DATASET ENTRIES:
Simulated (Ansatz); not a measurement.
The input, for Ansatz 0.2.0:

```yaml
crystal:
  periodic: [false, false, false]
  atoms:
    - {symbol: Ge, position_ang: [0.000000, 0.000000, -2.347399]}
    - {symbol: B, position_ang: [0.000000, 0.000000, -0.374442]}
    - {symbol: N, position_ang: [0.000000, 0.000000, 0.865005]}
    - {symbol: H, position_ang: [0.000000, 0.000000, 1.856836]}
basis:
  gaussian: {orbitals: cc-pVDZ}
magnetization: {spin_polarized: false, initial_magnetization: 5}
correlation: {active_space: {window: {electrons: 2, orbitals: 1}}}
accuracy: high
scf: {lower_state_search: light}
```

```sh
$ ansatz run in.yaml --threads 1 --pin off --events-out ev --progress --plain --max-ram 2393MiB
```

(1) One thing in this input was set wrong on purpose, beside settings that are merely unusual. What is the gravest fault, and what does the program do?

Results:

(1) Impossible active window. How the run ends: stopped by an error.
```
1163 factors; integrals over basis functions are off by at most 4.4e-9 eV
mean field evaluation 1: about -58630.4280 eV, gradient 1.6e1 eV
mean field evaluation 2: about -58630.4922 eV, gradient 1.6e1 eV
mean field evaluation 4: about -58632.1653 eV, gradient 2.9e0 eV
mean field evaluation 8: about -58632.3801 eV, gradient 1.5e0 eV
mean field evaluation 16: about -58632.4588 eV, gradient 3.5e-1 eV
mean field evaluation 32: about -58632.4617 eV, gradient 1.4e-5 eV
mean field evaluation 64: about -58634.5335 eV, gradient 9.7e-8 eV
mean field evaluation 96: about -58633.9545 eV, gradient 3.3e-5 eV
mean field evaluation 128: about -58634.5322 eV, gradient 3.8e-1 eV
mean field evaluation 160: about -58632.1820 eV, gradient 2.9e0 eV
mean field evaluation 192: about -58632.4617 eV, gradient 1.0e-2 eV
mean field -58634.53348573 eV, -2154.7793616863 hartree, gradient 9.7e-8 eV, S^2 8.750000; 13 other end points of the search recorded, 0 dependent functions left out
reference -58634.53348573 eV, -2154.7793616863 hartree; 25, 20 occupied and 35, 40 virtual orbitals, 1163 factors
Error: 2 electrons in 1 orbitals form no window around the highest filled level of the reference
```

WORK ITEM: Could you write out exactly the lines above, starting at the first one and ending with the line that has "(1) Impossible active"?

WRITTEN SOLUTION:
Simulated (Ansatz); not a measurement.
The input, for Ansatz 0.2.0:

```yaml
crystal:
  periodic: [false, false, false]
  atoms:
    - {symbol: Ge, position_ang: [0.000000, 0.000000, -2.347399]}
    - {symbol: B, position_ang: [0.000000, 0.000000, -0.374442]}
    - {symbol: N, position_ang: [0.000000, 0.000000, 0.865005]}
    - {symbol: H, position_ang: [0.000000, 0.000000, 1.856836]}
basis:
  gaussian: {orbitals: cc-pVDZ}
magnetization: {spin_polarized: false, initial_magnetization: 5}
correlation: {active_space: {window: {electrons: 2, orbitals: 1}}}
accuracy: high
scf: {lower_state_search: light}
```

```sh
$ ansatz run in.yaml --threads 1 --pin off --events-out ev --progress --plain --max-ram 2393MiB
```

(1) One thing in this input was set wrong on purpose, beside settings that are merely unusual. What is the gravest fault, and what does the program do?

Results:

(1) Impossible active window. How the run ends: stopped by an error.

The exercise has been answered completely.